Data section
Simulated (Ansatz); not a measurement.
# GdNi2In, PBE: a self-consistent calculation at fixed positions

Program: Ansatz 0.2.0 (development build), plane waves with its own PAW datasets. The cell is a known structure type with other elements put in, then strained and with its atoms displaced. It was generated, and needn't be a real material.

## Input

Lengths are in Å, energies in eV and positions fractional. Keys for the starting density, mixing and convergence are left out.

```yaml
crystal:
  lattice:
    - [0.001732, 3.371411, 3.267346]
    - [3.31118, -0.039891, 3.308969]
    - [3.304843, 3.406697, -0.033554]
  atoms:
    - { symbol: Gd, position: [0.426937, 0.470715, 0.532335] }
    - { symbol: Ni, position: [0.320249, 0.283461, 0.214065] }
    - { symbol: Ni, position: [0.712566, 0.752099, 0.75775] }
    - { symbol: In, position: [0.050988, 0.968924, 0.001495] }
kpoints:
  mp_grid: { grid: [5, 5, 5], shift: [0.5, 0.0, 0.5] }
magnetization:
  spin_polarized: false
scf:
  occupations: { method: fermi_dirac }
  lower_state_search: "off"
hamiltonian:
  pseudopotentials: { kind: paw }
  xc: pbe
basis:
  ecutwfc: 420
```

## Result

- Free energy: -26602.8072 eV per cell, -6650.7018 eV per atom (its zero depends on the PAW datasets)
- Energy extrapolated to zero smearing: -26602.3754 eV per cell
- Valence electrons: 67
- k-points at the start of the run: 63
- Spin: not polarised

Assigned task
Please transcribe the material above in full, keeping every character intact.

Written answer
Simulated (Ansatz); not a measurement.
# GdNi2In, PBE: a self-consistent calculation at fixed positions

Program: Ansatz 0.2.0 (development build), plane waves with its own PAW datasets. The cell is a known structure type with other elements put in, then strained and with its atoms displaced. It was generated, and needn't be a real material.

## Input

Lengths are in Å, energies in eV and positions fractional. Keys for the starting density, mixing and convergence are left out.

```yaml
crystal:
  lattice:
    - [0.001732, 3.371411, 3.267346]
    - [3.31118, -0.039891, 3.308969]
    - [3.304843, 3.406697, -0.033554]
  atoms:
    - { symbol: Gd, position: [0.426937, 0.470715, 0.532335] }
    - { symbol: Ni, position: [0.320249, 0.283461, 0.214065] }
    - { symbol: Ni, position: [0.712566, 0.752099, 0.75775] }
    - { symbol: In, position: [0.050988, 0.968924, 0.001495] }
kpoints:
  mp_grid: { grid: [5, 5, 5], shift: [0.5, 0.0, 0.5] }
magnetization:
  spin_polarized: false
scf:
  occupations: { method: fermi_dirac }
  lower_state_search: "off"
hamiltonian:
  pseudopotentials: { kind: paw }
  xc: pbe
basis:
  ecutwfc: 420
```

## Result

- Free energy: -26602.8072 eV per cell, -6650.7018 eV per atom (its zero depends on the PAW datasets)
- Energy extrapolated to zero smearing: -26602.3754 eV per cell
- Valence electrons: 67
- k-points at the start of the run: 63
- Spin: not polarised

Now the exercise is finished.